= Task item =
In the material below, transcribe every line from the first through the line holding "The sums over", exactly, and stop after that line.

= Supplied material =
************

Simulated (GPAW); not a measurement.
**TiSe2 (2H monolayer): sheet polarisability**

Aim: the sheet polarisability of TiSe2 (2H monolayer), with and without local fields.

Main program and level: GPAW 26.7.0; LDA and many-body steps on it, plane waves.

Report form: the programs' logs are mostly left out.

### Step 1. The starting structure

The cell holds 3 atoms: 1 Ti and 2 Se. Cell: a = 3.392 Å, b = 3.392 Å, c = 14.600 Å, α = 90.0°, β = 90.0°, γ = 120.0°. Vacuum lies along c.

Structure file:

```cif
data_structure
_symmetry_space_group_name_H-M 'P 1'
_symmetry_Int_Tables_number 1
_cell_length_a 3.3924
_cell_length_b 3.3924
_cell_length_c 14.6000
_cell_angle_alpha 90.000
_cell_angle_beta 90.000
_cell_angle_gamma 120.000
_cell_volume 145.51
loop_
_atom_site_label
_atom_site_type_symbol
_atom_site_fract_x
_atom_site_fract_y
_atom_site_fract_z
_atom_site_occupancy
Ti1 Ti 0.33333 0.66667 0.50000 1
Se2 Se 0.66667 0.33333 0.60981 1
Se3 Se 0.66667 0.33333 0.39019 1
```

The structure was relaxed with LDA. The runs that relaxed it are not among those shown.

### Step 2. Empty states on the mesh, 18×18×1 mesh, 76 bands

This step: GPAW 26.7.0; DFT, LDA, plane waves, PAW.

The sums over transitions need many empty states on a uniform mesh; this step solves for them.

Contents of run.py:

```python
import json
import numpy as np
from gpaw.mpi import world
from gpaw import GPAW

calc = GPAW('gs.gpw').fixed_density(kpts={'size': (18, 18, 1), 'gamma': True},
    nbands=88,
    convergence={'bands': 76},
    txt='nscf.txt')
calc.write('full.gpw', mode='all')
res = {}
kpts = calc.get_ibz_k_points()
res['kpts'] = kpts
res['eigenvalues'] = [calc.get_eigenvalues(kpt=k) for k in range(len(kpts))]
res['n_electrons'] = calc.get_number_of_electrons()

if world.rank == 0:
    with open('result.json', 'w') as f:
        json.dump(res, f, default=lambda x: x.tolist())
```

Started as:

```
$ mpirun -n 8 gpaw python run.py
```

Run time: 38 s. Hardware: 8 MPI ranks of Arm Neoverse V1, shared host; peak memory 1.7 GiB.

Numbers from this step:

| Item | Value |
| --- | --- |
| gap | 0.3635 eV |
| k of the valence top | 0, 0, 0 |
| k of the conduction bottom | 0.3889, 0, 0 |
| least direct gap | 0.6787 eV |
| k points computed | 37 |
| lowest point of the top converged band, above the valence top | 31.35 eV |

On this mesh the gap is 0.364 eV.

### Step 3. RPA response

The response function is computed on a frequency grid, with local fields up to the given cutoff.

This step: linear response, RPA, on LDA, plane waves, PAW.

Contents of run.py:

************

= Exercise output =
Simulated (GPAW); not a measurement.
**TiSe2 (2H monolayer): sheet polarisability**

Aim: the sheet polarisability of TiSe2 (2H monolayer), with and without local fields.

Main program and level: GPAW 26.7.0; LDA and many-body steps on it, plane waves.

Report form: the programs' logs are mostly left out.

### Step 1. The starting structure

The cell holds 3 atoms: 1 Ti and 2 Se. Cell: a = 3.392 Å, b = 3.392 Å, c = 14.600 Å, α = 90.0°, β = 90.0°, γ = 120.0°. Vacuum lies along c.

Structure file:

```cif
data_structure
_symmetry_space_group_name_H-M 'P 1'
_symmetry_Int_Tables_number 1
_cell_length_a 3.3924
_cell_length_b 3.3924
_cell_length_c 14.6000
_cell_angle_alpha 90.000
_cell_angle_beta 90.000
_cell_angle_gamma 120.000
_cell_volume 145.51
loop_
_atom_site_label
_atom_site_type_symbol
_atom_site_fract_x
_atom_site_fract_y
_atom_site_fract_z
_atom_site_occupancy
Ti1 Ti 0.33333 0.66667 0.50000 1
Se2 Se 0.66667 0.33333 0.60981 1
Se3 Se 0.66667 0.33333 0.39019 1
```

The structure was relaxed with LDA. The runs that relaxed it are not among those shown.

### Step 2. Empty states on the mesh, 18×18×1 mesh, 76 bands

This step: GPAW 26.7.0; DFT, LDA, plane waves, PAW.

The sums over transitions need many empty states on a uniform mesh; this step solves for them.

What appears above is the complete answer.